* Assignment *
Nothing after the line containing "# YGe2Rh2: vacancy" belongs in the answer; write out exactly every line from the start of the material up to it, including it.

* Data for analysis *
# # # # # # #

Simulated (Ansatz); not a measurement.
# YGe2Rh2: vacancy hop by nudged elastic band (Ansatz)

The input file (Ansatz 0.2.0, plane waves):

# # # # # # #

* Written solution *
Simulated (Ansatz); not a measurement.
# YGe2Rh2: vacancy hop by nudged elastic band (Ansatz)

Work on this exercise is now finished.